▶ _REQUIREMENT_
Below are some records. Reproduce them exactly from their first line through the line with "Geometry: GFN2-xTB.", inclusive.

§
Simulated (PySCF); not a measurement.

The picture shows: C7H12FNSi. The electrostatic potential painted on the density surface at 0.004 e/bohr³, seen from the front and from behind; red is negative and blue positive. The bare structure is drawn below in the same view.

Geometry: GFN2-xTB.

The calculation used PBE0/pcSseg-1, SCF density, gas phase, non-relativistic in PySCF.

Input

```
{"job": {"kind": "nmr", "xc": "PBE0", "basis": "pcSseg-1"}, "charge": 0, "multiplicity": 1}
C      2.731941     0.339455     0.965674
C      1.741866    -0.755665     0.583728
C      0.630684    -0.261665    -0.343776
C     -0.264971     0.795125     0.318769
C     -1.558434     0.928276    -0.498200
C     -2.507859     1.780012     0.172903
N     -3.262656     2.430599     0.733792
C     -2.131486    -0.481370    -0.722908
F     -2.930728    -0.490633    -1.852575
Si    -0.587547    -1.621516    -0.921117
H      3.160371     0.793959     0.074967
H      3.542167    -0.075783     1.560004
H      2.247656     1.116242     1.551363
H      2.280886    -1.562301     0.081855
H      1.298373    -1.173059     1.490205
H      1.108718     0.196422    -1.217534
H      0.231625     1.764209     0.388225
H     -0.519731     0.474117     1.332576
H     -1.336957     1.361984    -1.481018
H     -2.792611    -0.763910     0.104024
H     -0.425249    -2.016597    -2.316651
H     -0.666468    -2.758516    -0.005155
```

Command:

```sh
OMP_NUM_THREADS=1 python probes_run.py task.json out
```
§

▶ _TASK RESULT_
Simulated (PySCF); not a measurement.

The picture shows: C7H12FNSi. The electrostatic potential painted on the density surface at 0.004 e/bohr³, seen from the front and from behind; red is negative and blue positive. The bare structure is drawn below in the same view.

Geometry: GFN2-xTB.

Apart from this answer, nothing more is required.